(WORK INSTRUCTION): Each line below must be printed exactly as it stands.

(SOURCE MATERIAL):
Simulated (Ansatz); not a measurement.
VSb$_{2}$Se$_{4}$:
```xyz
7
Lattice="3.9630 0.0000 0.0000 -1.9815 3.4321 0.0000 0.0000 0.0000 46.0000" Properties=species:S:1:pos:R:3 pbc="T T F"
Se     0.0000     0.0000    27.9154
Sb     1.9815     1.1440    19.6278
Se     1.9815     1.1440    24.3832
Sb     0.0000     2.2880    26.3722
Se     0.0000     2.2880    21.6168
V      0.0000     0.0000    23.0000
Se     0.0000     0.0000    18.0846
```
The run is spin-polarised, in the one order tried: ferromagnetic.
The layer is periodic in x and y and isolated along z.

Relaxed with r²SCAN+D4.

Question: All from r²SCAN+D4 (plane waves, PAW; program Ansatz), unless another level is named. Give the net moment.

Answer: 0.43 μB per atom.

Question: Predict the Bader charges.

(YOUR RESPONSE):
Simulated (Ansatz); not a measurement.
VSb$_{2}$Se$_{4}$:
```xyz
7
Lattice="3.9630 0.0000 0.0000 -1.9815 3.4321 0.0000 0.0000 0.0000 46.0000" Properties=species:S:1:pos:R:3 pbc="T T F"
Se     0.0000     0.0000    27.9154
Sb     1.9815     1.1440    19.6278
Se     1.9815     1.1440    24.3832
Sb     0.0000     2.2880    26.3722
Se     0.0000     2.2880    21.6168
V      0.0000     0.0000    23.0000
Se     0.0000     0.0000    18.0846
```
The run is spin-polarised, in the one order tried: ferromagnetic.
The layer is periodic in x and y and isolated along z.

Relaxed with r²SCAN+D4.

Question: All from r²SCAN+D4 (plane waves, PAW; program Ansatz), unless another level is named. Give the net moment.

Answer: 0.43 μB per atom.

Question: Predict the Bader charges.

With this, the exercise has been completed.